# Assignment
Could you print every line from the first one of the records below through the line containing "Bond lengths: N1–Ge2", with both included and nothing else?

# Material provided
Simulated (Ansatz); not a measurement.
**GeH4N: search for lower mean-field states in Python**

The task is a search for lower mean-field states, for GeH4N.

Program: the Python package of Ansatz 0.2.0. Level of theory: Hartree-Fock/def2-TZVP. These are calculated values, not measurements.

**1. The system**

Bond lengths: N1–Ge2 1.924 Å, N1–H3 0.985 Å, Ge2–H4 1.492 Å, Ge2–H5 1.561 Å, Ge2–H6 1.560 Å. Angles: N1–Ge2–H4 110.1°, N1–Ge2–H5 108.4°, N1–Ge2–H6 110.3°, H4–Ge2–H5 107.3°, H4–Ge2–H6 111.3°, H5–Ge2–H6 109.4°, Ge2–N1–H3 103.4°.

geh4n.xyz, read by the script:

# Exercise output
Simulated (Ansatz); not a measurement.
**GeH4N: search for lower mean-field states in Python**

The task is a search for lower mean-field states, for GeH4N.

Program: the Python package of Ansatz 0.2.0. Level of theory: Hartree-Fock/def2-TZVP. These are calculated values, not measurements.

**1. The system**

Bond lengths: N1–Ge2 1.924 Å, N1–H3 0.985 Å, Ge2–H4 1.492 Å, Ge2–H5 1.561 Å, Ge2–H6 1.560 Å. Angles: N1–Ge2–H4 110.1°, N1–Ge2–H5 108.4°, N1–Ge2–H6 110.3°, H4–Ge2–H5 107.3°, H4–Ge2–H6 111.3°, H5–Ge2–H6 109.4°, Ge2–N1–H3 103.4°.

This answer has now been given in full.